Data listing:
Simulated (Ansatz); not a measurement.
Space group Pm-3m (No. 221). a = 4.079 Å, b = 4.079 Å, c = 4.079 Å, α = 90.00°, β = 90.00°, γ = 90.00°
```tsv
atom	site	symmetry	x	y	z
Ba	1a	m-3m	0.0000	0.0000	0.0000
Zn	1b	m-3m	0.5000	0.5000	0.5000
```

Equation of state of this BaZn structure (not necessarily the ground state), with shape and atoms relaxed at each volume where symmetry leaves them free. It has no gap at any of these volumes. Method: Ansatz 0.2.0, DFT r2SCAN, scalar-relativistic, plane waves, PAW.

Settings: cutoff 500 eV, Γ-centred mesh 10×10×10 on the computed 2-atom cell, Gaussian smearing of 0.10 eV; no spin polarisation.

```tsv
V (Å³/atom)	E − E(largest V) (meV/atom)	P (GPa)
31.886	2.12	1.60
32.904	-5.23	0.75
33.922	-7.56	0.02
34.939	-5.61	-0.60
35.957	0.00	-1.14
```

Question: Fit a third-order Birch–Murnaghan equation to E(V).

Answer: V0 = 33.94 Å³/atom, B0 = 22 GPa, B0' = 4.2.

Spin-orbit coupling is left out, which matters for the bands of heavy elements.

Exercise: Retype the entries exactly from the first line, stopping after the line with "Answer: V0 = 33.94".

Your response:
Simulated (Ansatz); not a measurement.
Space group Pm-3m (No. 221). a = 4.079 Å, b = 4.079 Å, c = 4.079 Å, α = 90.00°, β = 90.00°, γ = 90.00°
```tsv
atom	site	symmetry	x	y	z
Ba	1a	m-3m	0.0000	0.0000	0.0000
Zn	1b	m-3m	0.5000	0.5000	0.5000
```

Equation of state of this BaZn structure (not necessarily the ground state), with shape and atoms relaxed at each volume where symmetry leaves them free. It has no gap at any of these volumes. Method: Ansatz 0.2.0, DFT r2SCAN, scalar-relativistic, plane waves, PAW.

Settings: cutoff 500 eV, Γ-centred mesh 10×10×10 on the computed 2-atom cell, Gaussian smearing of 0.10 eV; no spin polarisation.

```tsv
V (Å³/atom)	E − E(largest V) (meV/atom)	P (GPa)
31.886	2.12	1.60
32.904	-5.23	0.75
33.922	-7.56	0.02
34.939	-5.61	-0.60
35.957	0.00	-1.14
```

Question: Fit a third-order Birch–Murnaghan equation to E(V).

Answer: V0 = 33.94 Å³/atom, B0 = 22 GPa, B0' = 4.2.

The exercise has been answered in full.